▸ **BRIEF**: Every record below should appear in your answer, copied exactly.

▸ **DATASET EXCERPTS**:

= = = = =

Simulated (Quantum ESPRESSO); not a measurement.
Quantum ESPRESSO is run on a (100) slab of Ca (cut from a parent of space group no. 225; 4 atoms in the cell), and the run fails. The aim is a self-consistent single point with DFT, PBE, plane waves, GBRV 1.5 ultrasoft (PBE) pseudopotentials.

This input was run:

= = = = =

▸ **RESULT**:
Simulated (Quantum ESPRESSO); not a measurement.
Quantum ESPRESSO is run on a (100) slab of Ca (cut from a parent of space group no. 225; 4 atoms in the cell), and the run fails. The aim is a self-consistent single point with DFT, PBE, plane waves, GBRV 1.5 ultrasoft (PBE) pseudopotentials.

This input was run:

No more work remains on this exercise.